- Dataset entries
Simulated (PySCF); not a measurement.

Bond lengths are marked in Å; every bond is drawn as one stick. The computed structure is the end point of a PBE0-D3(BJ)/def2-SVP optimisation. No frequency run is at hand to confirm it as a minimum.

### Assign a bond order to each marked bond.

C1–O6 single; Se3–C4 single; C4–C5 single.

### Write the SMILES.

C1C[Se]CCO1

- Work instruction
Of the entries listed above, reproduce only the lines starting at the line containing "### Assign a bond order to each marked bond." and ending at the line containing "### Write the SMILES.". Include both, exactly as they stand.

- Task answer
### Assign a bond order to each marked bond.

C1–O6 single; Se3–C4 single; C4–C5 single.

### Write the SMILES.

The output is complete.